(Records shown begins)

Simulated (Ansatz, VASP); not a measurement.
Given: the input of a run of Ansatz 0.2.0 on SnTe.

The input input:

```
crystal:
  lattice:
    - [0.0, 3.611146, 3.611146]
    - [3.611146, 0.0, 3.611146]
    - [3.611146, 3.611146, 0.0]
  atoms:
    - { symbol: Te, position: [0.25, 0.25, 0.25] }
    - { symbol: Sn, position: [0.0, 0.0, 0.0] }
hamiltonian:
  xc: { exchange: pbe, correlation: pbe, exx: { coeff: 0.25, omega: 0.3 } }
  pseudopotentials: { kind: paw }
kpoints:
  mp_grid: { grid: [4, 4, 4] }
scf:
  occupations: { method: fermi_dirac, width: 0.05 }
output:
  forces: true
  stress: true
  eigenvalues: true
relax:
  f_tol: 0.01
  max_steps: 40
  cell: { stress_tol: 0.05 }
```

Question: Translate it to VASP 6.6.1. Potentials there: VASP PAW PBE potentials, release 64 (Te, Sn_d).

(Records shown ends)

Work order: The material above is to be transcribed in full, exactly as it appears.

Written answer:
Simulated (Ansatz, VASP); not a measurement.
Given: the input of a run of Ansatz 0.2.0 on SnTe.

The input input:

```
crystal:
  lattice:
    - [0.0, 3.611146, 3.611146]
    - [3.611146, 0.0, 3.611146]
    - [3.611146, 3.611146, 0.0]
  atoms:
    - { symbol: Te, position: [0.25, 0.25, 0.25] }
    - { symbol: Sn, position: [0.0, 0.0, 0.0] }
hamiltonian:
  xc: { exchange: pbe, correlation: pbe, exx: { coeff: 0.25, omega: 0.3 } }
  pseudopotentials: { kind: paw }
kpoints:
  mp_grid: { grid: [4, 4, 4] }
scf:
  occupations: { method: fermi_dirac, width: 0.05 }
output:
  forces: true
  stress: true
  eigenvalues: true
relax:
  f_tol: 0.01
  max_steps: 40
  cell: { stress_tol: 0.05 }
```

Question: Translate it to VASP 6.6.1. Potentials there: VASP PAW PBE potentials, release 64 (Te, Sn_d).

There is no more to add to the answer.